Source information —
╔══

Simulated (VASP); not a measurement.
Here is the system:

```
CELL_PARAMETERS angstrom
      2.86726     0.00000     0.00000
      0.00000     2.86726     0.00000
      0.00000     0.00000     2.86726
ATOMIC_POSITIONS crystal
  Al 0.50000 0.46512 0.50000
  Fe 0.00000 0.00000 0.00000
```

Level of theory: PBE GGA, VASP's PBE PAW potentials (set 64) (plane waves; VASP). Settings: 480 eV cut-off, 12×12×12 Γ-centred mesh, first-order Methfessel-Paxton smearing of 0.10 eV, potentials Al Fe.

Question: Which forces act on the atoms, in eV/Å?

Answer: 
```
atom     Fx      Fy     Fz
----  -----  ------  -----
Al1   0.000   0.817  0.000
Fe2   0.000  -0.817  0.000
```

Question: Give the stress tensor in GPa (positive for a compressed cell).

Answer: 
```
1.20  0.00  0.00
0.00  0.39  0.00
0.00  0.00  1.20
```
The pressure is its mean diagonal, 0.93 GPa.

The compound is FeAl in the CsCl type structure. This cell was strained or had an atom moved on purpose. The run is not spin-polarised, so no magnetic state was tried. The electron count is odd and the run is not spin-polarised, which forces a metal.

╚══

Task item — The answer should be an exact copy of the lines from the first line of the data through the line with "The pressure is its mean diagonal, 0.93 GPa." and should contain nothing else.

Result —
Simulated (VASP); not a measurement.
Here is the system:

```
CELL_PARAMETERS angstrom
      2.86726     0.00000     0.00000
      0.00000     2.86726     0.00000
      0.00000     0.00000     2.86726
ATOMIC_POSITIONS crystal
  Al 0.50000 0.46512 0.50000
  Fe 0.00000 0.00000 0.00000
```

Level of theory: PBE GGA, VASP's PBE PAW potentials (set 64) (plane waves; VASP). Settings: 480 eV cut-off, 12×12×12 Γ-centred mesh, first-order Methfessel-Paxton smearing of 0.10 eV, potentials Al Fe.

Question: Which forces act on the atoms, in eV/Å?

Answer: 
```
atom     Fx      Fy     Fz
----  -----  ------  -----
Al1   0.000   0.817  0.000
Fe2   0.000  -0.817  0.000
```

Question: Give the stress tensor in GPa (positive for a compressed cell).

Answer: 
```
1.20  0.00  0.00
0.00  0.39  0.00
0.00  0.00  1.20
```
The pressure is its mean diagonal, 0.93 GPa.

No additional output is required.